> Work item: Reproduce the listing verbatim through the line with "The 5 runs differ".

> Given entries:
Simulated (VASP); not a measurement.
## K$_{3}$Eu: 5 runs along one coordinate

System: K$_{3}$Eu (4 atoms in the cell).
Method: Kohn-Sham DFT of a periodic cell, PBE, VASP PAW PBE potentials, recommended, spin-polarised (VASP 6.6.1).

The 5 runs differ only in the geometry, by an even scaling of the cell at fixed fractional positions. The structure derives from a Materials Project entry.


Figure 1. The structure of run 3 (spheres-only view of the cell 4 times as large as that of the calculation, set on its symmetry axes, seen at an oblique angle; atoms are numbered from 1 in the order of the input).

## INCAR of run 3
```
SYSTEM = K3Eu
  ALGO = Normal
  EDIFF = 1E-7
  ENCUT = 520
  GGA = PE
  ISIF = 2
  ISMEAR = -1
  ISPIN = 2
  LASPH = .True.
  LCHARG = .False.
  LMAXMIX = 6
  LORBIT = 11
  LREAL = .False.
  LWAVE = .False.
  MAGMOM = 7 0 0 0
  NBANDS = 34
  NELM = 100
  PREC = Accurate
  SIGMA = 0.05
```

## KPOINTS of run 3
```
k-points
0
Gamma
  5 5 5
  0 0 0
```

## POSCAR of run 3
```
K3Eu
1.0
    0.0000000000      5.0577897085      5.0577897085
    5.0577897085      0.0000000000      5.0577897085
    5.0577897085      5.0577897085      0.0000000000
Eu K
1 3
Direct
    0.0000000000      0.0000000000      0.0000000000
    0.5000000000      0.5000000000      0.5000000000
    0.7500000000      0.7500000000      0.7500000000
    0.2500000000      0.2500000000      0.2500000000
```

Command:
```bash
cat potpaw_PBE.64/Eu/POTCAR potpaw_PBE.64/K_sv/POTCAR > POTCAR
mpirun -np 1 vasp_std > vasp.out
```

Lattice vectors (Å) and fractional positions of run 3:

> Written reply:
Simulated (VASP); not a measurement.
## K$_{3}$Eu: 5 runs along one coordinate

System: K$_{3}$Eu (4 atoms in the cell).
Method: Kohn-Sham DFT of a periodic cell, PBE, VASP PAW PBE potentials, recommended, spin-polarised (VASP 6.6.1).

The 5 runs differ only in the geometry, by an even scaling of the cell at fixed fractional positions. The structure derives from a Materials Project entry.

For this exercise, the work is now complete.